┌──

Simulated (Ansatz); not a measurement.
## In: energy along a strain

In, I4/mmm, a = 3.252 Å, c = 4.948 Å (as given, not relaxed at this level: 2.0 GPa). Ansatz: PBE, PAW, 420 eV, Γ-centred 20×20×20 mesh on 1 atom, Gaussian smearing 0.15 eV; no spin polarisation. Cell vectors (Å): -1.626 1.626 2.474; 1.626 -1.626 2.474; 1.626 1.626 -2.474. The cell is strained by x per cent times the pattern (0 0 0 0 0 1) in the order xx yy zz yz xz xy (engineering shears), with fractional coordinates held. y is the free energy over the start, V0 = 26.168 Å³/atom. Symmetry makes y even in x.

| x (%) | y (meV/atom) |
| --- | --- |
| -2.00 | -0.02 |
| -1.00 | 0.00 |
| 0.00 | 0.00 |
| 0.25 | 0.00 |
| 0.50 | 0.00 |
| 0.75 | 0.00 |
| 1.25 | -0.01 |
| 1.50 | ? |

└──

Assignment — Your task is to retype all of the lines above exactly.

Exercise answer —
Simulated (Ansatz); not a measurement.
## In: energy along a strain

In, I4/mmm, a = 3.252 Å, c = 4.948 Å (as given, not relaxed at this level: 2.0 GPa). Ansatz: PBE, PAW, 420 eV, Γ-centred 20×20×20 mesh on 1 atom, Gaussian smearing 0.15 eV; no spin polarisation. Cell vectors (Å): -1.626 1.626 2.474; 1.626 -1.626 2.474; 1.626 1.626 -2.474. The cell is strained by x per cent times the pattern (0 0 0 0 0 1) in the order xx yy zz yz xz xy (engineering shears), with fractional coordinates held. y is the free energy over the start, V0 = 26.168 Å³/atom. Symmetry makes y even in x.

| x (%) | y (meV/atom) |
| --- | --- |
| -2.00 | -0.02 |
| -1.00 | 0.00 |
| 0.00 | 0.00 |
| 0.25 | 0.00 |
| 0.50 | 0.00 |
| 0.75 | 0.00 |
| 1.25 | -0.01 |
| 1.50 | ? |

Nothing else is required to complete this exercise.